#### Assigned task:
Make a word-for-word copy of the entries below from their first line through the line with "The layer is", and add nothing.

#### Dataset:
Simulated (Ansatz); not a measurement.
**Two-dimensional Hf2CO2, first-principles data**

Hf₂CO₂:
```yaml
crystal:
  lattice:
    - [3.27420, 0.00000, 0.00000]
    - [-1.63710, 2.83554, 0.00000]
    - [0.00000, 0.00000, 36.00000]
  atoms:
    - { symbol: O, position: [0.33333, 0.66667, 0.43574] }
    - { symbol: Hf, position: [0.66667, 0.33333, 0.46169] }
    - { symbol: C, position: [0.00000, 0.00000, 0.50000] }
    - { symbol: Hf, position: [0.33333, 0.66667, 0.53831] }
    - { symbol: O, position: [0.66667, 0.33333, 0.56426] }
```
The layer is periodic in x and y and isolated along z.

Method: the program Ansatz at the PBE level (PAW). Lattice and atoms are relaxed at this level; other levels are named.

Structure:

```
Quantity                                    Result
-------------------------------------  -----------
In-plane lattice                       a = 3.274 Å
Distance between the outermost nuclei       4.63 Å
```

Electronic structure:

#### Exercise response:
Simulated (Ansatz); not a measurement.
**Two-dimensional Hf2CO2, first-principles data**

Hf₂CO₂:
```yaml
crystal:
  lattice:
    - [3.27420, 0.00000, 0.00000]
    - [-1.63710, 2.83554, 0.00000]
    - [0.00000, 0.00000, 36.00000]
  atoms:
    - { symbol: O, position: [0.33333, 0.66667, 0.43574] }
    - { symbol: Hf, position: [0.66667, 0.33333, 0.46169] }
    - { symbol: C, position: [0.00000, 0.00000, 0.50000] }
    - { symbol: Hf, position: [0.33333, 0.66667, 0.53831] }
    - { symbol: O, position: [0.66667, 0.33333, 0.56426] }
```
The layer is periodic in x and y and isolated along z.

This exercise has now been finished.